Work task → Line by line, restate the material exactly.

Entries shown →
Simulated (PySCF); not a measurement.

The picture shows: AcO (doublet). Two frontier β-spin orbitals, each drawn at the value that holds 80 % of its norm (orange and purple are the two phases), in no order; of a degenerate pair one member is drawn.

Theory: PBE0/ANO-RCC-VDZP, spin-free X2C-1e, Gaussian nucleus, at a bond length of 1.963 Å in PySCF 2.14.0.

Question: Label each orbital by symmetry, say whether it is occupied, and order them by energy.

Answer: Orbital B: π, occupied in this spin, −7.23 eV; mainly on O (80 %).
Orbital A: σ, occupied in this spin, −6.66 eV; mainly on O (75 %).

Task result →
Simulated (PySCF); not a measurement.

The picture shows: AcO (doublet). Two frontier β-spin orbitals, each drawn at the value that holds 80 % of its norm (orange and purple are the two phases), in no order; of a degenerate pair one member is drawn.

Theory: PBE0/ANO-RCC-VDZP, spin-free X2C-1e, Gaussian nucleus, at a bond length of 1.963 Å in PySCF 2.14.0.

Question: Label each orbital by symmetry, say whether it is occupied, and order them by energy.

Answer: Orbital B: π, occupied in this spin, −7.23 eV; mainly on O (80 %).
Orbital A: σ, occupied in this spin, −6.66 eV; mainly on O (75 %).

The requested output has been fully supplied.